+ + + +

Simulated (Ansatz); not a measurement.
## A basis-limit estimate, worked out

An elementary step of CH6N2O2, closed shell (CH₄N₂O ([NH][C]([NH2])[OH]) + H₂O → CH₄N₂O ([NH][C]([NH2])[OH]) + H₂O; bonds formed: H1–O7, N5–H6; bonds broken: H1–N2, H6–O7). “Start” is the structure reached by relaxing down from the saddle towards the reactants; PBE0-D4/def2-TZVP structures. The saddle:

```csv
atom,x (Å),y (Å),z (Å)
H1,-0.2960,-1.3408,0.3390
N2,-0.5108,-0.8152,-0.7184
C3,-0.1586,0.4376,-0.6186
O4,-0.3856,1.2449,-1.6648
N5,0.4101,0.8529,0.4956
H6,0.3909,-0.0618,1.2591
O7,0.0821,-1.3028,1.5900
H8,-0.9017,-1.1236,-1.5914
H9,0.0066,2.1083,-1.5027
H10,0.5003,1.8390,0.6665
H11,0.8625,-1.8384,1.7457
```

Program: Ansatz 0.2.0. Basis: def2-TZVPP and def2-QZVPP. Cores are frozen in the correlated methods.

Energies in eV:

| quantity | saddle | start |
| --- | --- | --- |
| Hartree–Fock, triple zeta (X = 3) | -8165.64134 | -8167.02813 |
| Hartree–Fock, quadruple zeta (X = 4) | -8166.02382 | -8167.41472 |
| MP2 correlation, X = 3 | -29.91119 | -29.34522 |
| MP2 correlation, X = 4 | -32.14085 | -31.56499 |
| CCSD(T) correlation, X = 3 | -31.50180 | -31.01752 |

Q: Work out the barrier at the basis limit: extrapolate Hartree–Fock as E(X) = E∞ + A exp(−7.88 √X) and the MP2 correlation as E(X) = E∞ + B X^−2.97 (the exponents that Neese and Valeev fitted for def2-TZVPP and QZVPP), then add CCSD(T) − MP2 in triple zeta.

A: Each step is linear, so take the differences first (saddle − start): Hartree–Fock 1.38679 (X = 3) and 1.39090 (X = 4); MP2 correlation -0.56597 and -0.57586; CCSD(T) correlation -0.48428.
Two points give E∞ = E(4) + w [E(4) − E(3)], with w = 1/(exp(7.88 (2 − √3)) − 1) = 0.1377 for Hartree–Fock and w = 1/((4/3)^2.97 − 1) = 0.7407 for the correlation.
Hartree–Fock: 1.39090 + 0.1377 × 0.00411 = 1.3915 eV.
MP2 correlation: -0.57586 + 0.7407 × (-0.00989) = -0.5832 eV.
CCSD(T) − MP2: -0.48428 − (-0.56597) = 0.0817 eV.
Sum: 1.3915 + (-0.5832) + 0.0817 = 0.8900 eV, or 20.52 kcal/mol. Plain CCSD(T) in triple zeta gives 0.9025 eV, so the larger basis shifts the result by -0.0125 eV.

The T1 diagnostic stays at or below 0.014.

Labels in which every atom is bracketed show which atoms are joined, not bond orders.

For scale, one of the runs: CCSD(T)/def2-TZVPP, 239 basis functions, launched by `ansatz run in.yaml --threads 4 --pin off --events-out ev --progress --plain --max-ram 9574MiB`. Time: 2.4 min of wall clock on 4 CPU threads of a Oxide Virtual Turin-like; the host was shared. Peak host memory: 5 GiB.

+ + + +

→ **Work item**:
Would you please copy exactly the part of the entries above that begins at the line containing "A: Each step" and ends at the line containing "Two points give", both lines included?

→ **Result**:
A: Each step is linear, so take the differences first (saddle − start): Hartree–Fock 1.38679 (X = 3) and 1.39090 (X = 4); MP2 correlation -0.56597 and -0.57586; CCSD(T) correlation -0.48428.
Two points give E∞ = E(4) + w [E(4) − E(3)], with w = 1/(exp(7.88 (2 − √3)) − 1) = 0.1377 for Hartree–Fock and w = 1/((4/3)^2.97 − 1) = 0.7407 for the correlation.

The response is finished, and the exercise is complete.